## Activity:
Copy the whole listing below exactly, with nothing left out.

## Extracted records:
****************

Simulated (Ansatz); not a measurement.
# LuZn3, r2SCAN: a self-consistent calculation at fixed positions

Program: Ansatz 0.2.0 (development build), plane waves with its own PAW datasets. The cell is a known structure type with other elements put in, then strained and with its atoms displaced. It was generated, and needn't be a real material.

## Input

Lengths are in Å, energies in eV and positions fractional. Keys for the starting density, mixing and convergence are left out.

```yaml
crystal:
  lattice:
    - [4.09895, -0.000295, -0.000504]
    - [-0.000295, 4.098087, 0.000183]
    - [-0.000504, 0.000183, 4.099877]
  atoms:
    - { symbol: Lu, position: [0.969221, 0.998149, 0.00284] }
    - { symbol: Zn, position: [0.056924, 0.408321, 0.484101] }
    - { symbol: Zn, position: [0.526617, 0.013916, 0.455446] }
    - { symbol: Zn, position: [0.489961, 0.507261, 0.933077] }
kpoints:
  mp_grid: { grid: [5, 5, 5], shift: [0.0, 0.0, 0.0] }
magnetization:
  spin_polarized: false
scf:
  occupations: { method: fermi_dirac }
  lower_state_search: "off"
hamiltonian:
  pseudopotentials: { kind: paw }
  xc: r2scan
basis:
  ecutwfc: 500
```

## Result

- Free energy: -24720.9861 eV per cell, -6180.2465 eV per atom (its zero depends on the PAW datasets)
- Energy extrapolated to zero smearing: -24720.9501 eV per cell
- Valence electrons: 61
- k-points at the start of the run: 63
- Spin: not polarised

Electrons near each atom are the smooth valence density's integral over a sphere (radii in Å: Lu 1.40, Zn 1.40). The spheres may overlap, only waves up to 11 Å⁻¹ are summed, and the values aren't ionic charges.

****************

## Problem solution:
Simulated (Ansatz); not a measurement.
# LuZn3, r2SCAN: a self-consistent calculation at fixed positions

Program: Ansatz 0.2.0 (development build), plane waves with its own PAW datasets. The cell is a known structure type with other elements put in, then strained and with its atoms displaced. It was generated, and needn't be a real material.

## Input

Lengths are in Å, energies in eV and positions fractional. Keys for the starting density, mixing and convergence are left out.

```yaml
crystal:
  lattice:
    - [4.09895, -0.000295, -0.000504]
    - [-0.000295, 4.098087, 0.000183]
    - [-0.000504, 0.000183, 4.099877]
  atoms:
    - { symbol: Lu, position: [0.969221, 0.998149, 0.00284] }
    - { symbol: Zn, position: [0.056924, 0.408321, 0.484101] }
    - { symbol: Zn, position: [0.526617, 0.013916, 0.455446] }
    - { symbol: Zn, position: [0.489961, 0.507261, 0.933077] }
kpoints:
  mp_grid: { grid: [5, 5, 5], shift: [0.0, 0.0, 0.0] }
magnetization:
  spin_polarized: false
scf:
  occupations: { method: fermi_dirac }
  lower_state_search: "off"
hamiltonian:
  pseudopotentials: { kind: paw }
  xc: r2scan
basis:
  ecutwfc: 500
```

## Result

- Free energy: -24720.9861 eV per cell, -6180.2465 eV per atom (its zero depends on the PAW datasets)
- Energy extrapolated to zero smearing: -24720.9501 eV per cell
- Valence electrons: 61
- k-points at the start of the run: 63
- Spin: not polarised

Electrons near each atom are the smooth valence density's integral over a sphere (radii in Å: Lu 1.40, Zn 1.40). The spheres may overlap, only waves up to 11 Å⁻¹ are summed, and the values aren't ionic charges.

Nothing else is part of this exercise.